START Supplied data

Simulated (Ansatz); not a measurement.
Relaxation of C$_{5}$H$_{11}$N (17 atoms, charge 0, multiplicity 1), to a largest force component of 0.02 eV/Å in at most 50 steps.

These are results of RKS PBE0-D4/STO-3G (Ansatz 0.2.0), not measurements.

END Supplied data

Write out every record verbatim.

Simulated (Ansatz); not a measurement.
Relaxation of C$_{5}$H$_{11}$N (17 atoms, charge 0, multiplicity 1), to a largest force component of 0.02 eV/Å in at most 50 steps.

These are results of RKS PBE0-D4/STO-3G (Ansatz 0.2.0), not measurements.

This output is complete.